**Extracted records:**
══════════

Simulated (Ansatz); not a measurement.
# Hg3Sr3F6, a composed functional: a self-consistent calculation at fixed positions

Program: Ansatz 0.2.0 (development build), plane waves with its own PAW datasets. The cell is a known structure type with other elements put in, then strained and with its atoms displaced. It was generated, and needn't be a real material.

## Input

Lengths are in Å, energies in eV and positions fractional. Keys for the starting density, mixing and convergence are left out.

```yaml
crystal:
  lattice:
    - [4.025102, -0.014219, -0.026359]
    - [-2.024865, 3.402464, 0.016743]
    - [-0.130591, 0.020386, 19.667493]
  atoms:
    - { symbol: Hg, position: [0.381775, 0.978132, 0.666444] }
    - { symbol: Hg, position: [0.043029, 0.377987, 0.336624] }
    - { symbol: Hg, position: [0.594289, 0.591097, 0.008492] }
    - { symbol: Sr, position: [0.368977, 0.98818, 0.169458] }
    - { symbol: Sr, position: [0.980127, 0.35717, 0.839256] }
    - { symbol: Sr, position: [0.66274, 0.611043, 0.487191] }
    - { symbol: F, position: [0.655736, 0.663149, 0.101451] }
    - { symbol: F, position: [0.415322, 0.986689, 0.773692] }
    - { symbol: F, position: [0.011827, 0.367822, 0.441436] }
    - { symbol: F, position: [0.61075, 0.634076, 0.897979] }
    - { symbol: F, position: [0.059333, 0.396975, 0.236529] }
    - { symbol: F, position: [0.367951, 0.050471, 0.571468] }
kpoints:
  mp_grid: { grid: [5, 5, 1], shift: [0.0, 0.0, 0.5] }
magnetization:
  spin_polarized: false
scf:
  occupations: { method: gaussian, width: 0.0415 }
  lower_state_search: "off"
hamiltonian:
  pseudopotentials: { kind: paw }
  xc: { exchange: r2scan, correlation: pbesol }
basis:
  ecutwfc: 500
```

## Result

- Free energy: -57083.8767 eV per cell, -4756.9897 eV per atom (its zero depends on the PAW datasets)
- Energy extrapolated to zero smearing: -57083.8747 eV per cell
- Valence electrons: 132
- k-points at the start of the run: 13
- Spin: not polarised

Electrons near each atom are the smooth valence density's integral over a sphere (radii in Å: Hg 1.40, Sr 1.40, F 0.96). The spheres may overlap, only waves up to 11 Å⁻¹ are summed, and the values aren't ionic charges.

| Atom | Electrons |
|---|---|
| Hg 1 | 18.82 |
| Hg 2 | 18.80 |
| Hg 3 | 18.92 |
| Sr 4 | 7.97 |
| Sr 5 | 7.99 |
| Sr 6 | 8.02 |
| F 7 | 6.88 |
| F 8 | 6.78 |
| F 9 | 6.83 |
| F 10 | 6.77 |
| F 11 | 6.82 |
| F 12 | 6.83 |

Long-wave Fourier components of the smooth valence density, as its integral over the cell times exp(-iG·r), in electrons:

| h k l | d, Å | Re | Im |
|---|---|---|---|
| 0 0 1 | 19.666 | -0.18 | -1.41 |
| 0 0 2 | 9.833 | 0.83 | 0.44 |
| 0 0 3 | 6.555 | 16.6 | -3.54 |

══════════

**Work task:** Write out word for word only the lines from the start of the entries down to the line with "- Spin: not polarised", please, including both ends.

**Your response:**
Simulated (Ansatz); not a measurement.
# Hg3Sr3F6, a composed functional: a self-consistent calculation at fixed positions

Program: Ansatz 0.2.0 (development build), plane waves with its own PAW datasets. The cell is a known structure type with other elements put in, then strained and with its atoms displaced. It was generated, and needn't be a real material.

## Input

Lengths are in Å, energies in eV and positions fractional. Keys for the starting density, mixing and convergence are left out.

```yaml
crystal:
  lattice:
    - [4.025102, -0.014219, -0.026359]
    - [-2.024865, 3.402464, 0.016743]
    - [-0.130591, 0.020386, 19.667493]
  atoms:
    - { symbol: Hg, position: [0.381775, 0.978132, 0.666444] }
    - { symbol: Hg, position: [0.043029, 0.377987, 0.336624] }
    - { symbol: Hg, position: [0.594289, 0.591097, 0.008492] }
    - { symbol: Sr, position: [0.368977, 0.98818, 0.169458] }
    - { symbol: Sr, position: [0.980127, 0.35717, 0.839256] }
    - { symbol: Sr, position: [0.66274, 0.611043, 0.487191] }
    - { symbol: F, position: [0.655736, 0.663149, 0.101451] }
    - { symbol: F, position: [0.415322, 0.986689, 0.773692] }
    - { symbol: F, position: [0.011827, 0.367822, 0.441436] }
    - { symbol: F, position: [0.61075, 0.634076, 0.897979] }
    - { symbol: F, position: [0.059333, 0.396975, 0.236529] }
    - { symbol: F, position: [0.367951, 0.050471, 0.571468] }
kpoints:
  mp_grid: { grid: [5, 5, 1], shift: [0.0, 0.0, 0.5] }
magnetization:
  spin_polarized: false
scf:
  occupations: { method: gaussian, width: 0.0415 }
  lower_state_search: "off"
hamiltonian:
  pseudopotentials: { kind: paw }
  xc: { exchange: r2scan, correlation: pbesol }
basis:
  ecutwfc: 500
```

## Result

- Free energy: -57083.8767 eV per cell, -4756.9897 eV per atom (its zero depends on the PAW datasets)
- Energy extrapolated to zero smearing: -57083.8747 eV per cell
- Valence electrons: 132
- k-points at the start of the run: 13
- Spin: not polarised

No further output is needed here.